ASSIGNED TASK: Reproduce the opening lines of the records exactly, up to and including the line in which "Calculation: PBE (plane" occurs.

—————

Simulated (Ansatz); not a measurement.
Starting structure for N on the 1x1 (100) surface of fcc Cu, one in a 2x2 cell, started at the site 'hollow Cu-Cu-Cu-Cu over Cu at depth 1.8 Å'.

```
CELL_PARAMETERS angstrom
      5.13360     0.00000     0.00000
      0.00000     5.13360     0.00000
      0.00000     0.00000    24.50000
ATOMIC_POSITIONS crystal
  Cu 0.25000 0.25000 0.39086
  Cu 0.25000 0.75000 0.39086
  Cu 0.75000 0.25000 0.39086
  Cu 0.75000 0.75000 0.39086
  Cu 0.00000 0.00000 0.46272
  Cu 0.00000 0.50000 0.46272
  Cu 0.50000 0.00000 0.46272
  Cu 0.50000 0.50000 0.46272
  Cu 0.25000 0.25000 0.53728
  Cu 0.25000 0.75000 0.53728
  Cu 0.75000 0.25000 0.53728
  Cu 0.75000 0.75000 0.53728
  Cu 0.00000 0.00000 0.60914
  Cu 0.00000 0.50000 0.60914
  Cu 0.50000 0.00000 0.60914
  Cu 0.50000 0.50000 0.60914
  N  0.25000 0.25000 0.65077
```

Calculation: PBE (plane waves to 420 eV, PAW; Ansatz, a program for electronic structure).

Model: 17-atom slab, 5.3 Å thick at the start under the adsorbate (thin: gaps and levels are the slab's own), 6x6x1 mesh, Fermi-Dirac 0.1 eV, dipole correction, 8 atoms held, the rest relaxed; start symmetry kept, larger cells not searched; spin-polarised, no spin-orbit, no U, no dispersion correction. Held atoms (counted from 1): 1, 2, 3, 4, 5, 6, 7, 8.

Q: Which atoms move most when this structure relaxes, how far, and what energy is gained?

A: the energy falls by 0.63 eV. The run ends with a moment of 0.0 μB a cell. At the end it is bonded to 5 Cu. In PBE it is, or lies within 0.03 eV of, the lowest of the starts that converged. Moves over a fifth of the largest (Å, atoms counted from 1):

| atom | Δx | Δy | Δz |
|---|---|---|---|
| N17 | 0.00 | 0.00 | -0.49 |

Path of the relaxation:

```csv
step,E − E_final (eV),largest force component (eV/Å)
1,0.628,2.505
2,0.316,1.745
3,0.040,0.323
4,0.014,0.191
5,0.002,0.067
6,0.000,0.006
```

—————

RESPONSE:
Simulated (Ansatz); not a measurement.
Starting structure for N on the 1x1 (100) surface of fcc Cu, one in a 2x2 cell, started at the site 'hollow Cu-Cu-Cu-Cu over Cu at depth 1.8 Å'.

```
CELL_PARAMETERS angstrom
      5.13360     0.00000     0.00000
      0.00000     5.13360     0.00000
      0.00000     0.00000    24.50000
ATOMIC_POSITIONS crystal
  Cu 0.25000 0.25000 0.39086
  Cu 0.25000 0.75000 0.39086
  Cu 0.75000 0.25000 0.39086
  Cu 0.75000 0.75000 0.39086
  Cu 0.00000 0.00000 0.46272
  Cu 0.00000 0.50000 0.46272
  Cu 0.50000 0.00000 0.46272
  Cu 0.50000 0.50000 0.46272
  Cu 0.25000 0.25000 0.53728
  Cu 0.25000 0.75000 0.53728
  Cu 0.75000 0.25000 0.53728
  Cu 0.75000 0.75000 0.53728
  Cu 0.00000 0.00000 0.60914
  Cu 0.00000 0.50000 0.60914
  Cu 0.50000 0.00000 0.60914
  Cu 0.50000 0.50000 0.60914
  N  0.25000 0.25000 0.65077
```

Calculation: PBE (plane waves to 420 eV, PAW; Ansatz, a program for electronic structure).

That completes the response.